## INFORMATION
+-------+

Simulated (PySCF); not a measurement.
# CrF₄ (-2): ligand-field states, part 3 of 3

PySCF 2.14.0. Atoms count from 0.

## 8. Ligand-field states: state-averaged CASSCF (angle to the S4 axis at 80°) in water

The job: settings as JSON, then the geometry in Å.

+-------+

Print all of the entries exactly as they are written.

## EXERCISE RESPONSE
Simulated (PySCF); not a measurement.
# CrF₄ (-2): ligand-field states, part 3 of 3

PySCF 2.14.0. Atoms count from 0.

## 8. Ligand-field states: state-averaged CASSCF (angle to the S4 axis at 80°) in water

The job: settings as JSON, then the geometry in Å.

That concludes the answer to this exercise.